__________________________________________________

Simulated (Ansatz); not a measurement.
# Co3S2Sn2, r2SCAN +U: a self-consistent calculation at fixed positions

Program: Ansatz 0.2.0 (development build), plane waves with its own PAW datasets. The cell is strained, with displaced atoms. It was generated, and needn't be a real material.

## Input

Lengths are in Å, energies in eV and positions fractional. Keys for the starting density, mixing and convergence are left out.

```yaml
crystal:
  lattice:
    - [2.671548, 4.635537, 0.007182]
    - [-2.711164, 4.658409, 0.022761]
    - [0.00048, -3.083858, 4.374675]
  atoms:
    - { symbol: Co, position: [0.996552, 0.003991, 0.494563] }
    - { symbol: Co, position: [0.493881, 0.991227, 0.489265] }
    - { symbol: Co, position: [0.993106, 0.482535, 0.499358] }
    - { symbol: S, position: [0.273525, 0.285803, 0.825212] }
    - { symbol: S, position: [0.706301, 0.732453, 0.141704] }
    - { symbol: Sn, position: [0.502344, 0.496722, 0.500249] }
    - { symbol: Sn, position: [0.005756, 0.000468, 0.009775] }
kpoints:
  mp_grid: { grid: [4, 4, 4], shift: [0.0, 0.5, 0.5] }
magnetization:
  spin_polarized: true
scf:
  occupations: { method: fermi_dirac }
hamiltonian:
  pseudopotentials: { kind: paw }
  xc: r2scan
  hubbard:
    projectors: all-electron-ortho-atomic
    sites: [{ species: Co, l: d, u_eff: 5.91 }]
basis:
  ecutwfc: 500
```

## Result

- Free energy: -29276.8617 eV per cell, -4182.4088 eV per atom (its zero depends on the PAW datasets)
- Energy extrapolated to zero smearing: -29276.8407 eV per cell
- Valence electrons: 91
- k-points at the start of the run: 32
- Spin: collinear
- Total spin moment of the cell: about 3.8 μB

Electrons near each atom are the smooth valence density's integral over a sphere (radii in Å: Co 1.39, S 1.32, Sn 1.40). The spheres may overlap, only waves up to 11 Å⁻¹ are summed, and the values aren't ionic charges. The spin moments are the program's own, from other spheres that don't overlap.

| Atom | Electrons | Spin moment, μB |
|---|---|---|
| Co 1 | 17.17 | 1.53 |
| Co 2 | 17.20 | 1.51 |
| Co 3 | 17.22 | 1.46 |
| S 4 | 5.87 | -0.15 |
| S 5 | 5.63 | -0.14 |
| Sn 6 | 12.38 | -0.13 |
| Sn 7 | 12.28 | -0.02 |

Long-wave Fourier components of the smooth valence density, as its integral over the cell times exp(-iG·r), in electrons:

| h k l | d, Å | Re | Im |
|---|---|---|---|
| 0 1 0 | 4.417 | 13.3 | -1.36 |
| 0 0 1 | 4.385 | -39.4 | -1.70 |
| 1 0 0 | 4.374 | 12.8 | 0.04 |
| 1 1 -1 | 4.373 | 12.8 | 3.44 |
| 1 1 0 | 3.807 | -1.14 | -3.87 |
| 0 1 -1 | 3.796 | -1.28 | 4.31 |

__________________________________________________

### ACTION ITEM
Your task is to quote the lines above, beginning with the first and ending with the one that holds "# Co3S2Sn2, r2SCAN".

### REPLY
Simulated (Ansatz); not a measurement.
# Co3S2Sn2, r2SCAN +U: a self-consistent calculation at fixed positions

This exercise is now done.